» **DATA**
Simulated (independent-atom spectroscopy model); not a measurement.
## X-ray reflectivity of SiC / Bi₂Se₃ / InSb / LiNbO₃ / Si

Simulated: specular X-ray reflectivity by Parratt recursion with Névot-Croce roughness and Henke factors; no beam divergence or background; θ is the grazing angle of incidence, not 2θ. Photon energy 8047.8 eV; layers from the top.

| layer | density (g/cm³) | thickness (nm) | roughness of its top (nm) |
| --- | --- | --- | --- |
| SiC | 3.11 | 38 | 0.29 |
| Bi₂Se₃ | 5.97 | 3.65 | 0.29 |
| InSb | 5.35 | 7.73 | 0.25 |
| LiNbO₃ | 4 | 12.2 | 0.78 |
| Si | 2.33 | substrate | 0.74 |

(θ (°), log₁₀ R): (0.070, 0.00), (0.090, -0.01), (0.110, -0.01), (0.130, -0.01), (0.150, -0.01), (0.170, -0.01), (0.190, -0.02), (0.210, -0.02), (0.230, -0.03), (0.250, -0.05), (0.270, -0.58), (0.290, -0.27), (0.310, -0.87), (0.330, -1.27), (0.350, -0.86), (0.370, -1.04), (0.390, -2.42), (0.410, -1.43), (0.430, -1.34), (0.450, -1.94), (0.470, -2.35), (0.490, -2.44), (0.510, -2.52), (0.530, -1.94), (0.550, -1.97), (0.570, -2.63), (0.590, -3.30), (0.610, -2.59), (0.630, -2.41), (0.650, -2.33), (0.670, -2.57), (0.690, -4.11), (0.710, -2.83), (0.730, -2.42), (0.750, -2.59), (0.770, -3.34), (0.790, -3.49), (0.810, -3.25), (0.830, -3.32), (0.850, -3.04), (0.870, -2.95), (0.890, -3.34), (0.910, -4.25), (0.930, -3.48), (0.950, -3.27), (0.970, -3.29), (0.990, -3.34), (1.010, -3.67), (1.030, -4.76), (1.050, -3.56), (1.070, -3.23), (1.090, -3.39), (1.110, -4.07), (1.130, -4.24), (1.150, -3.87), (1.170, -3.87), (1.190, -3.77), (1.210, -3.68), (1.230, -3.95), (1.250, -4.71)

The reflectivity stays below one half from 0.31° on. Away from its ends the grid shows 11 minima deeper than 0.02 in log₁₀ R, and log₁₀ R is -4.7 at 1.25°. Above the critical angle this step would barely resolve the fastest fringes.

» **TASK ITEM**
Copy out the listing above, line by line and exactly, from its first line to the line holding "substrate | 0.74 |", inclusive.

» **ANSWER BOX**
Simulated (independent-atom spectroscopy model); not a measurement.
## X-ray reflectivity of SiC / Bi₂Se₃ / InSb / LiNbO₃ / Si

Simulated: specular X-ray reflectivity by Parratt recursion with Névot-Croce roughness and Henke factors; no beam divergence or background; θ is the grazing angle of incidence, not 2θ. Photon energy 8047.8 eV; layers from the top.

| layer | density (g/cm³) | thickness (nm) | roughness of its top (nm) |
| --- | --- | --- | --- |
| SiC | 3.11 | 38 | 0.29 |
| Bi₂Se₃ | 5.97 | 3.65 | 0.29 |
| InSb | 5.35 | 7.73 | 0.25 |
| LiNbO₃ | 4 | 12.2 | 0.78 |
| Si | 2.33 | substrate | 0.74 |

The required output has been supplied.